*** Dataset excerpts Section Begins ***
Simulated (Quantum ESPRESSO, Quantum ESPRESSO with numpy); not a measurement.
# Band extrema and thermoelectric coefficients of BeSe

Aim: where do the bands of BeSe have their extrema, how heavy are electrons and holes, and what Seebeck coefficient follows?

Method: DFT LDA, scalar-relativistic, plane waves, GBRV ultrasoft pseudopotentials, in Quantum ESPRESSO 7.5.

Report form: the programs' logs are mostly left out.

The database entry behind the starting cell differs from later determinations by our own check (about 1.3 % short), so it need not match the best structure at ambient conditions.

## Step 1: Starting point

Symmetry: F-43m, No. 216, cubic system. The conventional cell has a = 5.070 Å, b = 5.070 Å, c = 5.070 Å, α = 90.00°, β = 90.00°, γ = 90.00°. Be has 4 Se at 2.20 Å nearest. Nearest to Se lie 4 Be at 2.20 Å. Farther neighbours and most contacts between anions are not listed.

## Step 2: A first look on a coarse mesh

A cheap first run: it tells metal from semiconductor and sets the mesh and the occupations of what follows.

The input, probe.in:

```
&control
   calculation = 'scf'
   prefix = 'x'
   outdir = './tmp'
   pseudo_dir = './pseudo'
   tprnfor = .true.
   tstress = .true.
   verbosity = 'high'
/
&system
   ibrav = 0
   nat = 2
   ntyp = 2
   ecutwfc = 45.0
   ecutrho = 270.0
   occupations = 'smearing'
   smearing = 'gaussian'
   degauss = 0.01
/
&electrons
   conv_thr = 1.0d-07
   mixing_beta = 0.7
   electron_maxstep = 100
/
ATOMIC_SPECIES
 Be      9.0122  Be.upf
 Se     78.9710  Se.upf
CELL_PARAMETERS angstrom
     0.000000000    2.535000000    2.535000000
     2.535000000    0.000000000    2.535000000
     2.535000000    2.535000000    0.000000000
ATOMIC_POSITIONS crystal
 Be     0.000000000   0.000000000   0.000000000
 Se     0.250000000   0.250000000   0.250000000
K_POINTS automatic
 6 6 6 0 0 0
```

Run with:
*** Dataset excerpts Section Ends ***

Return the material exactly as it stands above, but only from its first line to the line containing "Report form: the", both ends included.

Task solution:
Simulated (Quantum ESPRESSO, Quantum ESPRESSO with numpy); not a measurement.
# Band extrema and thermoelectric coefficients of BeSe

Aim: where do the bands of BeSe have their extrema, how heavy are electrons and holes, and what Seebeck coefficient follows?

Method: DFT LDA, scalar-relativistic, plane waves, GBRV ultrasoft pseudopotentials, in Quantum ESPRESSO 7.5.

Report form: the programs' logs are mostly left out.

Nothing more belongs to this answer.